All of the lines below should be printed again exactly as they are.

□ □ □ □
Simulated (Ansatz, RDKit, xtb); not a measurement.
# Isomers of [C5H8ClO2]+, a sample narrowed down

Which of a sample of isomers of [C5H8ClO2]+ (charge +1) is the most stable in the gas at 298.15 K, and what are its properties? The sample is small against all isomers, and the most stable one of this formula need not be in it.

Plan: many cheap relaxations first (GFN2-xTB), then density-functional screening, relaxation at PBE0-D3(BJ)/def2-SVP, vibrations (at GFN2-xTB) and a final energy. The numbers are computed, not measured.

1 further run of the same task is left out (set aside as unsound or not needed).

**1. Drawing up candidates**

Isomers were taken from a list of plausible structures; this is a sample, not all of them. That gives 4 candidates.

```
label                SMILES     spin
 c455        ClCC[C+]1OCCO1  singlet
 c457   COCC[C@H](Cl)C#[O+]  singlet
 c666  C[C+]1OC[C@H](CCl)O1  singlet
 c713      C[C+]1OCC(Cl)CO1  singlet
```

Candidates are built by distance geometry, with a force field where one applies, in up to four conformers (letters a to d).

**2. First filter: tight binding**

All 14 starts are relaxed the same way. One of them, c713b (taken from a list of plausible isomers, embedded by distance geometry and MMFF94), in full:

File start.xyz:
□ □ □ □

Response
Simulated (Ansatz, RDKit, xtb); not a measurement.
# Isomers of [C5H8ClO2]+, a sample narrowed down

Which of a sample of isomers of [C5H8ClO2]+ (charge +1) is the most stable in the gas at 298.15 K, and what are its properties? The sample is small against all isomers, and the most stable one of this formula need not be in it.

Plan: many cheap relaxations first (GFN2-xTB), then density-functional screening, relaxation at PBE0-D3(BJ)/def2-SVP, vibrations (at GFN2-xTB) and a final energy. The numbers are computed, not measured.

1 further run of the same task is left out (set aside as unsound or not needed).

**1. Drawing up candidates**

Isomers were taken from a list of plausible structures; this is a sample, not all of them. That gives 4 candidates.

```
label                SMILES     spin
 c455        ClCC[C+]1OCCO1  singlet
 c457   COCC[C@H](Cl)C#[O+]  singlet
 c666  C[C+]1OC[C@H](CCl)O1  singlet
 c713      C[C+]1OCC(Cl)CO1  singlet
```

Candidates are built by distance geometry, with a force field where one applies, in up to four conformers (letters a to d).

**2. First filter: tight binding**

All 14 starts are relaxed the same way. One of them, c713b (taken from a list of plausible isomers, embedded by distance geometry and MMFF94), in full:

File start.xyz:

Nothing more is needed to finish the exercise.